_Data for review_
··········

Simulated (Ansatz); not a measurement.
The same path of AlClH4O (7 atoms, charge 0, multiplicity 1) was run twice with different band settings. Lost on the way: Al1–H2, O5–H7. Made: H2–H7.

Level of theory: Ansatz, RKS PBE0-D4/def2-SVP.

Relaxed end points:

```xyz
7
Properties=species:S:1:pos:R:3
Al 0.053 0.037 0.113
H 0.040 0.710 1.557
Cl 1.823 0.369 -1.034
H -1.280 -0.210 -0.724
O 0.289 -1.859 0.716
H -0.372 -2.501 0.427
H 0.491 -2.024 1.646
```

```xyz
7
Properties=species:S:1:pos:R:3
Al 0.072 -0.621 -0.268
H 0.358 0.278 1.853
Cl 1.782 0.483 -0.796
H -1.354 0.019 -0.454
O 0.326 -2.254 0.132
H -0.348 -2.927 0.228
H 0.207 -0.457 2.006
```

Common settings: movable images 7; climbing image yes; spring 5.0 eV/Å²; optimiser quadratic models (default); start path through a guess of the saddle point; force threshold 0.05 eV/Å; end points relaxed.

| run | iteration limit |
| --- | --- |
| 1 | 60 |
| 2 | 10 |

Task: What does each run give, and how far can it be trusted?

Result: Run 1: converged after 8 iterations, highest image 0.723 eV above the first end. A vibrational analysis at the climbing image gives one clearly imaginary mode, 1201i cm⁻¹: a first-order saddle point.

··········

_Brief_
Print the listing in full, exactly as given.

_Answer area_
Simulated (Ansatz); not a measurement.
The same path of AlClH4O (7 atoms, charge 0, multiplicity 1) was run twice with different band settings. Lost on the way: Al1–H2, O5–H7. Made: H2–H7.

Level of theory: Ansatz, RKS PBE0-D4/def2-SVP.

Relaxed end points:

```xyz
7
Properties=species:S:1:pos:R:3
Al 0.053 0.037 0.113
H 0.040 0.710 1.557
Cl 1.823 0.369 -1.034
H -1.280 -0.210 -0.724
O 0.289 -1.859 0.716
H -0.372 -2.501 0.427
H 0.491 -2.024 1.646
```

```xyz
7
Properties=species:S:1:pos:R:3
Al 0.072 -0.621 -0.268
H 0.358 0.278 1.853
Cl 1.782 0.483 -0.796
H -1.354 0.019 -0.454
O 0.326 -2.254 0.132
H -0.348 -2.927 0.228
H 0.207 -0.457 2.006
```

Common settings: movable images 7; climbing image yes; spring 5.0 eV/Å²; optimiser quadratic models (default); start path through a guess of the saddle point; force threshold 0.05 eV/Å; end points relaxed.

| run | iteration limit |
| --- | --- |
| 1 | 60 |
| 2 | 10 |

Task: What does each run give, and how far can it be trusted?

Result: Run 1: converged after 8 iterations, highest image 0.723 eV above the first end. A vibrational analysis at the climbing image gives one clearly imaginary mode, 1201i cm⁻¹: a first-order saddle point.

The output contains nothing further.